--- START ---

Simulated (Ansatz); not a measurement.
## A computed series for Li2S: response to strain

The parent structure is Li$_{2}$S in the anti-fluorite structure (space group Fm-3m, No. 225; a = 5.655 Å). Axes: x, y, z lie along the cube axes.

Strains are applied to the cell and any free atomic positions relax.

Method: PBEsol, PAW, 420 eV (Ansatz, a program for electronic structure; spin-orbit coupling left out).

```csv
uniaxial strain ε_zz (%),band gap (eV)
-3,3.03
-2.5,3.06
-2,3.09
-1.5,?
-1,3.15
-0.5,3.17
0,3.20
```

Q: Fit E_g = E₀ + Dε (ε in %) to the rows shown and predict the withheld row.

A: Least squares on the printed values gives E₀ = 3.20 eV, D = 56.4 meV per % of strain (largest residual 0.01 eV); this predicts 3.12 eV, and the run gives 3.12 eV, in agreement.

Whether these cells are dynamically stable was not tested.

--- END ---

Repeat every line exactly, starting with the first line of the entries, and stop once the line containing "A: Least squares" has been given.

Simulated (Ansatz); not a measurement.
## A computed series for Li2S: response to strain

The parent structure is Li$_{2}$S in the anti-fluorite structure (space group Fm-3m, No. 225; a = 5.655 Å). Axes: x, y, z lie along the cube axes.

Strains are applied to the cell and any free atomic positions relax.

Method: PBEsol, PAW, 420 eV (Ansatz, a program for electronic structure; spin-orbit coupling left out).

```csv
uniaxial strain ε_zz (%),band gap (eV)
-3,3.03
-2.5,3.06
-2,3.09
-1.5,?
-1,3.15
-0.5,3.17
0,3.20
```

Q: Fit E_g = E₀ + Dε (ε in %) to the rows shown and predict the withheld row.

A: Least squares on the printed values gives E₀ = 3.20 eV, D = 56.4 meV per % of strain (largest residual 0.01 eV); this predicts 3.12 eV, and the run gives 3.12 eV, in agreement.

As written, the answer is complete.